**Dataset excerpts**
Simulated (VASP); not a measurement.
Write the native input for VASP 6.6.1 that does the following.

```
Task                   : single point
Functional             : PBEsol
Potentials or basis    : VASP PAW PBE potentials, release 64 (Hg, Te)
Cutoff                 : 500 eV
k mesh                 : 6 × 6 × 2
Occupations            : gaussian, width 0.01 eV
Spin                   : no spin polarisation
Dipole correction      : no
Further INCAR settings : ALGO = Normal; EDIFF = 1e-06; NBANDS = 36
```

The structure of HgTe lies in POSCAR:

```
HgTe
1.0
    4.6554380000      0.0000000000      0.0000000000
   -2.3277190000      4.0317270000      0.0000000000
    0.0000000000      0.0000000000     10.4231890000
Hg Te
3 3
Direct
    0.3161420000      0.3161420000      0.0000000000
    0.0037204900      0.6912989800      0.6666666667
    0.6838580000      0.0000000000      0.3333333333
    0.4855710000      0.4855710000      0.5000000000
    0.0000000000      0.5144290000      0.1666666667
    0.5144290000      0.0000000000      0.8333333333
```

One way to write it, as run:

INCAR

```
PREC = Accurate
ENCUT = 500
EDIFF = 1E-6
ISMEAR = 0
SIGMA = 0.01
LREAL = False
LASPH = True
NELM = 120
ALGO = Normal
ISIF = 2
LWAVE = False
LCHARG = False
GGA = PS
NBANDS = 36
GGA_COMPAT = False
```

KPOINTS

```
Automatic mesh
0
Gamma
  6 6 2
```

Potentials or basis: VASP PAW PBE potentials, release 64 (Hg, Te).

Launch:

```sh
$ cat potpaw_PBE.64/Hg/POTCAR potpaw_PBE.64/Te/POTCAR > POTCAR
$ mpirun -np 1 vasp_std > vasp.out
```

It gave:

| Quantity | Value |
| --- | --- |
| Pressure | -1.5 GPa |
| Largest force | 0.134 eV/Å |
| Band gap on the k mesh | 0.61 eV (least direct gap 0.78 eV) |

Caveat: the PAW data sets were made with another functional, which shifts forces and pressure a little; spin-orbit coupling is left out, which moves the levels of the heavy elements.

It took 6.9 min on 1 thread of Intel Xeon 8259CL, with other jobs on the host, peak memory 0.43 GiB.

**Activity**
Write out exactly, please, the lines beginning at the start of the material and ending with the line that holds "Caveat: the PAW", both included.

**Task solution**
Simulated (VASP); not a measurement.
Write the native input for VASP 6.6.1 that does the following.

```
Task                   : single point
Functional             : PBEsol
Potentials or basis    : VASP PAW PBE potentials, release 64 (Hg, Te)
Cutoff                 : 500 eV
k mesh                 : 6 × 6 × 2
Occupations            : gaussian, width 0.01 eV
Spin                   : no spin polarisation
Dipole correction      : no
Further INCAR settings : ALGO = Normal; EDIFF = 1e-06; NBANDS = 36
```

The structure of HgTe lies in POSCAR:

```
HgTe
1.0
    4.6554380000      0.0000000000      0.0000000000
   -2.3277190000      4.0317270000      0.0000000000
    0.0000000000      0.0000000000     10.4231890000
Hg Te
3 3
Direct
    0.3161420000      0.3161420000      0.0000000000
    0.0037204900      0.6912989800      0.6666666667
    0.6838580000      0.0000000000      0.3333333333
    0.4855710000      0.4855710000      0.5000000000
    0.0000000000      0.5144290000      0.1666666667
    0.5144290000      0.0000000000      0.8333333333
```

One way to write it, as run:

INCAR

```
PREC = Accurate
ENCUT = 500
EDIFF = 1E-6
ISMEAR = 0
SIGMA = 0.01
LREAL = False
LASPH = True
NELM = 120
ALGO = Normal
ISIF = 2
LWAVE = False
LCHARG = False
GGA = PS
NBANDS = 36
GGA_COMPAT = False
```

KPOINTS

```
Automatic mesh
0
Gamma
  6 6 2
```

Potentials or basis: VASP PAW PBE potentials, release 64 (Hg, Te).

Launch:

```sh
$ cat potpaw_PBE.64/Hg/POTCAR potpaw_PBE.64/Te/POTCAR > POTCAR
$ mpirun -np 1 vasp_std > vasp.out
```

It gave:

| Quantity | Value |
| --- | --- |
| Pressure | -1.5 GPa |
| Largest force | 0.134 eV/Å |
| Band gap on the k mesh | 0.61 eV (least direct gap 0.78 eV) |

Caveat: the PAW data sets were made with another functional, which shifts forces and pressure a little; spin-orbit coupling is left out, which moves the levels of the heavy elements.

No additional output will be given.